START Data listing
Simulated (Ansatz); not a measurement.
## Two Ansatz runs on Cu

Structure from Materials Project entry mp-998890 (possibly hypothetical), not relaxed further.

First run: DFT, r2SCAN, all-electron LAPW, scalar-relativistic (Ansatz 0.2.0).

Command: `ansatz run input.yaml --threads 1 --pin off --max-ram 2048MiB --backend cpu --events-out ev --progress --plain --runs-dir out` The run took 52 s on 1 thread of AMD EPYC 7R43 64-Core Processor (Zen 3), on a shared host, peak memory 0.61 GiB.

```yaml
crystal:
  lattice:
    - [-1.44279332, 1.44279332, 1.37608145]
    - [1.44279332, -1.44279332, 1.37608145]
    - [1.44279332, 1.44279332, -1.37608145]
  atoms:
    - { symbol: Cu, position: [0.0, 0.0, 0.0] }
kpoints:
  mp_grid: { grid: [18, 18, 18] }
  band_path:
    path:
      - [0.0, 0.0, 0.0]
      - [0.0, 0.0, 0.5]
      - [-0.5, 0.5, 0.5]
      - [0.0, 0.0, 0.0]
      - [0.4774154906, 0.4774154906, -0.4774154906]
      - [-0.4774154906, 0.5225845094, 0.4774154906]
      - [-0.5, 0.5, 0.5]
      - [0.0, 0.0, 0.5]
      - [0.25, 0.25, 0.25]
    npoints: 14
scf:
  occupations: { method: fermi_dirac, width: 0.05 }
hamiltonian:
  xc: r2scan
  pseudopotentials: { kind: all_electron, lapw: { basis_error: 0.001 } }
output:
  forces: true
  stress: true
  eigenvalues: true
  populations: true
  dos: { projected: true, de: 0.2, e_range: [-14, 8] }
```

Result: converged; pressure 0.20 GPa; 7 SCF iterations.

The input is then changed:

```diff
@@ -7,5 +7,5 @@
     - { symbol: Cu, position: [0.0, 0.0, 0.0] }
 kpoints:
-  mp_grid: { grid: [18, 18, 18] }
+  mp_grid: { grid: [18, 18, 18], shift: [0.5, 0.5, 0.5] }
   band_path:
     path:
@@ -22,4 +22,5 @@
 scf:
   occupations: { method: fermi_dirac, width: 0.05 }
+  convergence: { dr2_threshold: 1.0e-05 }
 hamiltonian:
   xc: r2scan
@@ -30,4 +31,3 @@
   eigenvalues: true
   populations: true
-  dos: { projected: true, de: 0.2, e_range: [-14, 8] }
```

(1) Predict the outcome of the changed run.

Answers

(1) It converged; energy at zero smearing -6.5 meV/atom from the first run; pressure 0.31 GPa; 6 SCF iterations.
END Data listing

Starting with the first line of the listing, output each line exactly until you have included the one containing "First run: DFT, r2SCAN, all-electron".

Simulated (Ansatz); not a measurement.
## Two Ansatz runs on Cu

Structure from Materials Project entry mp-998890 (possibly hypothetical), not relaxed further.

First run: DFT, r2SCAN, all-electron LAPW, scalar-relativistic (Ansatz 0.2.0).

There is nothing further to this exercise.